**DATASET EXCERPTS:**
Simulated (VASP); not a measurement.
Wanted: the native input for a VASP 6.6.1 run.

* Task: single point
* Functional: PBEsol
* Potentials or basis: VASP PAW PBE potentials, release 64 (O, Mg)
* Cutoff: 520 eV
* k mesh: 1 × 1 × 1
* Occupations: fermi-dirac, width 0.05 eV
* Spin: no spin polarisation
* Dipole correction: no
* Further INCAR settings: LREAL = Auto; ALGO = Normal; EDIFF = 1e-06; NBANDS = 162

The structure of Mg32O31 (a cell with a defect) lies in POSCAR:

**REQUIRED ACTION:** Scan the lines above for "no spin polarisation" and for "NBANDS = 162". Repeat exactly the line holding each of them and every line in between.

**EXERCISE ANSWER:**
* Spin: no spin polarisation
* Dipole correction: no
* Further INCAR settings: LREAL = Auto; ALGO = Normal; EDIFF = 1e-06; NBANDS = 162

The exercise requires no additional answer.